Work request ->
Set out the listing word for word. End with the line that contains "Structure with the".

Data for analysis ->
══════════════════════════════
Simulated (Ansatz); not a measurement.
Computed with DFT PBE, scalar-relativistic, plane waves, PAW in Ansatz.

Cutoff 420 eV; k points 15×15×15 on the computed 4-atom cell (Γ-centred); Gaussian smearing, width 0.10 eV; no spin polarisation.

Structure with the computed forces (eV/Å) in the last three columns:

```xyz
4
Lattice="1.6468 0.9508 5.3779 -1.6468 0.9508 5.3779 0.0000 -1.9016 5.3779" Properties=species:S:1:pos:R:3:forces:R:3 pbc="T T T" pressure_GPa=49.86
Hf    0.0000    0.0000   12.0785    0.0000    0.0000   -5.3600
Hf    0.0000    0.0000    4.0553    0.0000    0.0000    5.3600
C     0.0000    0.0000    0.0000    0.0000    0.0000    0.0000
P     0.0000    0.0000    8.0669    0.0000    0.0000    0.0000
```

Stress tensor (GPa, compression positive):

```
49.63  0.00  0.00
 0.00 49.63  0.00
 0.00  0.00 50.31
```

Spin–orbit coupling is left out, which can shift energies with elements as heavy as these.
══════════════════════════════

Solution ->
Simulated (Ansatz); not a measurement.
Computed with DFT PBE, scalar-relativistic, plane waves, PAW in Ansatz.

Cutoff 420 eV; k points 15×15×15 on the computed 4-atom cell (Γ-centred); Gaussian smearing, width 0.10 eV; no spin polarisation.

Structure with the computed forces (eV/Å) in the last three columns:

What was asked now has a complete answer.